§ Work request:
Beginning with the first line of the material, set down each line exactly as written, up to and including the line with "Absolute values of".

§ Raw data:
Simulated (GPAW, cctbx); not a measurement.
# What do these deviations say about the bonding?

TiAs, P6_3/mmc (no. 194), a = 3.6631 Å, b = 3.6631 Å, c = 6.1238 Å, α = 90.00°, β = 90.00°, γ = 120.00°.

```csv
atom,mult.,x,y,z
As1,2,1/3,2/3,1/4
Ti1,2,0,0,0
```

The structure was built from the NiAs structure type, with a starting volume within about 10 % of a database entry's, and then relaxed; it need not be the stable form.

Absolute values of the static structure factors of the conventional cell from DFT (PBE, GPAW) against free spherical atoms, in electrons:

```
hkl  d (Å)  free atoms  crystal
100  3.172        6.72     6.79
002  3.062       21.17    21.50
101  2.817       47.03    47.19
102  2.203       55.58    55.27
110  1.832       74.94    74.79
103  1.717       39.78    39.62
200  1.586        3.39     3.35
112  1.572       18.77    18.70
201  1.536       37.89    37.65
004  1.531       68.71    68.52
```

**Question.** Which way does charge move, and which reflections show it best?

§ Problem solution:
Simulated (GPAW, cctbx); not a measurement.
# What do these deviations say about the bonding?

TiAs, P6_3/mmc (no. 194), a = 3.6631 Å, b = 3.6631 Å, c = 6.1238 Å, α = 90.00°, β = 90.00°, γ = 120.00°.

```csv
atom,mult.,x,y,z
As1,2,1/3,2/3,1/4
Ti1,2,0,0,0
```

The structure was built from the NiAs structure type, with a starting volume within about 10 % of a database entry's, and then relaxed; it need not be the stable form.

Absolute values of the static structure factors of the conventional cell from DFT (PBE, GPAW) against free spherical atoms, in electrons:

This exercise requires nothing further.